Information shown ->
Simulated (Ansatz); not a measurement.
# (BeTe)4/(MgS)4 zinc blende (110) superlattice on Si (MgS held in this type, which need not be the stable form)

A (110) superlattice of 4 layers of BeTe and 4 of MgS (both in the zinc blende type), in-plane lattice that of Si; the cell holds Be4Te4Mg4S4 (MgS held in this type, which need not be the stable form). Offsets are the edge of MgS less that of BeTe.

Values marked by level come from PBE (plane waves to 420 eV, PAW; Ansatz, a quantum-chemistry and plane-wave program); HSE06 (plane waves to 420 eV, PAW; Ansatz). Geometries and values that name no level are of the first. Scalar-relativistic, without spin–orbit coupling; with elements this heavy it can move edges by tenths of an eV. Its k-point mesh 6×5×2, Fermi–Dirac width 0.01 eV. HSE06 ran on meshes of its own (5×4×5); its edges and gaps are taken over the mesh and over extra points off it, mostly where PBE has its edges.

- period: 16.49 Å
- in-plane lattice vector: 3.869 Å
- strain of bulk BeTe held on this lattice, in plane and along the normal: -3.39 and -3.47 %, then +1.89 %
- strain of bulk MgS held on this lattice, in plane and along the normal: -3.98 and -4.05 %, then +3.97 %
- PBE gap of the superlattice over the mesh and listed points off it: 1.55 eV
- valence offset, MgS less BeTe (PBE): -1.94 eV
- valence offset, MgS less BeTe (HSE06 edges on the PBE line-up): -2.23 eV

Brief ->
Exactly the lines from the start of the entries through the one bearing "- strain of bulk BeTe" are to be output, with both ends included.

Problem solution ->
Simulated (Ansatz); not a measurement.
# (BeTe)4/(MgS)4 zinc blende (110) superlattice on Si (MgS held in this type, which need not be the stable form)

A (110) superlattice of 4 layers of BeTe and 4 of MgS (both in the zinc blende type), in-plane lattice that of Si; the cell holds Be4Te4Mg4S4 (MgS held in this type, which need not be the stable form). Offsets are the edge of MgS less that of BeTe.

Values marked by level come from PBE (plane waves to 420 eV, PAW; Ansatz, a quantum-chemistry and plane-wave program); HSE06 (plane waves to 420 eV, PAW; Ansatz). Geometries and values that name no level are of the first. Scalar-relativistic, without spin–orbit coupling; with elements this heavy it can move edges by tenths of an eV. Its k-point mesh 6×5×2, Fermi–Dirac width 0.01 eV. HSE06 ran on meshes of its own (5×4×5); its edges and gaps are taken over the mesh and over extra points off it, mostly where PBE has its edges.

- period: 16.49 Å
- in-plane lattice vector: 3.869 Å
- strain of bulk BeTe held on this lattice, in plane and along the normal: -3.39 and -3.47 %, then +1.89 %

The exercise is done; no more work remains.